• _Work item_
Print exactly what the entries say, line by line, from the first line down to the one with "Shape and atoms are relaxed at each volume.", inclusive.

• _Data under study_
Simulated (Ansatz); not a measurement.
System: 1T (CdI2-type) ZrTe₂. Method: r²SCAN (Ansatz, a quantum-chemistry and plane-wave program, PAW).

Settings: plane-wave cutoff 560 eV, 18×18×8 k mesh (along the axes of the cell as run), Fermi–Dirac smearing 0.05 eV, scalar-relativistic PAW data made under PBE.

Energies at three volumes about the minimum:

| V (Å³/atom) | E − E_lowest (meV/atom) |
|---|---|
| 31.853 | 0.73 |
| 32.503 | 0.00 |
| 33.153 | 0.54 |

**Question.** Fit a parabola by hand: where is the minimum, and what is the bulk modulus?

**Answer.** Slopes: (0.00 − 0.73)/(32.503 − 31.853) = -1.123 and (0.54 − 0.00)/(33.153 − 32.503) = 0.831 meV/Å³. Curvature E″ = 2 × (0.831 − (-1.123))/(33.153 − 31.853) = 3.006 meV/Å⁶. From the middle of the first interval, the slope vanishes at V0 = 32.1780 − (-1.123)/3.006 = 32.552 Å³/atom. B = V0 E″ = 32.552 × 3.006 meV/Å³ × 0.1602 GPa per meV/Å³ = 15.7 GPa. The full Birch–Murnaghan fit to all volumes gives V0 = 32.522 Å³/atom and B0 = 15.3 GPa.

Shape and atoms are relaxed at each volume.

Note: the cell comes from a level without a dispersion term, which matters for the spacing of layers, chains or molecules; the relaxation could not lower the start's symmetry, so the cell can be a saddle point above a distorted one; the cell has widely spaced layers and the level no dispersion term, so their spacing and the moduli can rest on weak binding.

• _Your solution_
Simulated (Ansatz); not a measurement.
System: 1T (CdI2-type) ZrTe₂. Method: r²SCAN (Ansatz, a quantum-chemistry and plane-wave program, PAW).

Settings: plane-wave cutoff 560 eV, 18×18×8 k mesh (along the axes of the cell as run), Fermi–Dirac smearing 0.05 eV, scalar-relativistic PAW data made under PBE.

Energies at three volumes about the minimum:

| V (Å³/atom) | E − E_lowest (meV/atom) |
|---|---|
| 31.853 | 0.73 |
| 32.503 | 0.00 |
| 33.153 | 0.54 |

**Question.** Fit a parabola by hand: where is the minimum, and what is the bulk modulus?

**Answer.** Slopes: (0.00 − 0.73)/(32.503 − 31.853) = -1.123 and (0.54 − 0.00)/(33.153 − 32.503) = 0.831 meV/Å³. Curvature E″ = 2 × (0.831 − (-1.123))/(33.153 − 31.853) = 3.006 meV/Å⁶. From the middle of the first interval, the slope vanishes at V0 = 32.1780 − (-1.123)/3.006 = 32.552 Å³/atom. B = V0 E″ = 32.552 × 3.006 meV/Å³ × 0.1602 GPa per meV/Å³ = 15.7 GPa. The full Birch–Murnaghan fit to all volumes gives V0 = 32.522 Å³/atom and B0 = 15.3 GPa.

Shape and atoms are relaxed at each volume.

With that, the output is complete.